-------- Study material

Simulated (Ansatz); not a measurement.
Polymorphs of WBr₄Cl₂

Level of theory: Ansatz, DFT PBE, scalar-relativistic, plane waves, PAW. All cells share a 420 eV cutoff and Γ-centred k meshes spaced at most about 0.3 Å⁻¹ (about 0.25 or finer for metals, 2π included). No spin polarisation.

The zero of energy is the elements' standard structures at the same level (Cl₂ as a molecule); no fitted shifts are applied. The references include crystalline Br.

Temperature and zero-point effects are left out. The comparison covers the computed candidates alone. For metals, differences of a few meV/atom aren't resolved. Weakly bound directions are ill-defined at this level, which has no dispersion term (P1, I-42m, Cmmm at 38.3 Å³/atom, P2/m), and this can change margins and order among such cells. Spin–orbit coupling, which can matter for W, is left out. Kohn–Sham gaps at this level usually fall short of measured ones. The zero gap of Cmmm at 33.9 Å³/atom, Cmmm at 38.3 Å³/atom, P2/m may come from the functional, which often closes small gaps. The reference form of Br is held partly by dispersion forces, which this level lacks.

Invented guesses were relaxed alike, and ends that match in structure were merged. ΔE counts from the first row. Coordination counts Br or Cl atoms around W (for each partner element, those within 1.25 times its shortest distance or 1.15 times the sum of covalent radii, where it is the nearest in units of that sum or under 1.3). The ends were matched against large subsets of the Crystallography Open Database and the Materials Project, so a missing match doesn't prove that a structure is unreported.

----------------

All of the material above must be transcribed exactly, with no line dropped.

Simulated (Ansatz); not a measurement.
Polymorphs of WBr₄Cl₂

Level of theory: Ansatz, DFT PBE, scalar-relativistic, plane waves, PAW. All cells share a 420 eV cutoff and Γ-centred k meshes spaced at most about 0.3 Å⁻¹ (about 0.25 or finer for metals, 2π included). No spin polarisation.

The zero of energy is the elements' standard structures at the same level (Cl₂ as a molecule); no fitted shifts are applied. The references include crystalline Br.

Temperature and zero-point effects are left out. The comparison covers the computed candidates alone. For metals, differences of a few meV/atom aren't resolved. Weakly bound directions are ill-defined at this level, which has no dispersion term (P1, I-42m, Cmmm at 38.3 Å³/atom, P2/m), and this can change margins and order among such cells. Spin–orbit coupling, which can matter for W, is left out. Kohn–Sham gaps at this level usually fall short of measured ones. The zero gap of Cmmm at 33.9 Å³/atom, Cmmm at 38.3 Å³/atom, P2/m may come from the functional, which often closes small gaps. The reference form of Br is held partly by dispersion forces, which this level lacks.

Invented guesses were relaxed alike, and ends that match in structure were merged. ΔE counts from the first row. Coordination counts Br or Cl atoms around W (for each partner element, those within 1.25 times its shortest distance or 1.15 times the sum of covalent radii, where it is the nearest in units of that sum or under 1.3). The ends were matched against large subsets of the Crystallography Open Database and the Materials Project, so a missing match doesn't prove that a structure is unreported.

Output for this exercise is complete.